Could you give back the listing below exactly, every line included?

§
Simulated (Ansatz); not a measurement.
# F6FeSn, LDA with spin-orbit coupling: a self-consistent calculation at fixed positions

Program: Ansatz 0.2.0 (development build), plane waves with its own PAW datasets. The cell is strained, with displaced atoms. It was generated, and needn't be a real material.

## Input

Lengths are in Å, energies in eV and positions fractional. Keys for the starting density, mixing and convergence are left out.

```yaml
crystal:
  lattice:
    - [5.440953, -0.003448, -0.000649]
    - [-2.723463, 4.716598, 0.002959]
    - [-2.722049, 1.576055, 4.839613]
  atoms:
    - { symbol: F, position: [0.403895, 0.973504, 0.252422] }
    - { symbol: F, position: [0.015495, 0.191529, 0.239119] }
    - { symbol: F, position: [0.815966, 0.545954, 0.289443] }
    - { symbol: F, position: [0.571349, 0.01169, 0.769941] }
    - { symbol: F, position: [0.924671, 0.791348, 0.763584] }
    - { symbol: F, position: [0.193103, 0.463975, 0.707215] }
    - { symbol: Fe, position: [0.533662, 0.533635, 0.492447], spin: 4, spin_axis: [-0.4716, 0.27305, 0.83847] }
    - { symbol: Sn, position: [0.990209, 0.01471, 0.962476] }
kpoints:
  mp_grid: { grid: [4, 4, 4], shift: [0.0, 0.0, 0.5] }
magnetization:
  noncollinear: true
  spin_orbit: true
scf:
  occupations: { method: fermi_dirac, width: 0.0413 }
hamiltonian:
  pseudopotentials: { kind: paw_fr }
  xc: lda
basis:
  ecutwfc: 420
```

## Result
§

## Answer box
Simulated (Ansatz); not a measurement.
# F6FeSn, LDA with spin-orbit coupling: a self-consistent calculation at fixed positions

Program: Ansatz 0.2.0 (development build), plane waves with its own PAW datasets. The cell is strained, with displaced atoms. It was generated, and needn't be a real material.

## Input

Lengths are in Å, energies in eV and positions fractional. Keys for the starting density, mixing and convergence are left out.

```yaml
crystal:
  lattice:
    - [5.440953, -0.003448, -0.000649]
    - [-2.723463, 4.716598, 0.002959]
    - [-2.722049, 1.576055, 4.839613]
  atoms:
    - { symbol: F, position: [0.403895, 0.973504, 0.252422] }
    - { symbol: F, position: [0.015495, 0.191529, 0.239119] }
    - { symbol: F, position: [0.815966, 0.545954, 0.289443] }
    - { symbol: F, position: [0.571349, 0.01169, 0.769941] }
    - { symbol: F, position: [0.924671, 0.791348, 0.763584] }
    - { symbol: F, position: [0.193103, 0.463975, 0.707215] }
    - { symbol: Fe, position: [0.533662, 0.533635, 0.492447], spin: 4, spin_axis: [-0.4716, 0.27305, 0.83847] }
    - { symbol: Sn, position: [0.990209, 0.01471, 0.962476] }
kpoints:
  mp_grid: { grid: [4, 4, 4], shift: [0.0, 0.0, 0.5] }
magnetization:
  noncollinear: true
  spin_orbit: true
scf:
  occupations: { method: fermi_dirac, width: 0.0413 }
hamiltonian:
  pseudopotentials: { kind: paw_fr }
  xc: lda
basis:
  ecutwfc: 420
```

## Result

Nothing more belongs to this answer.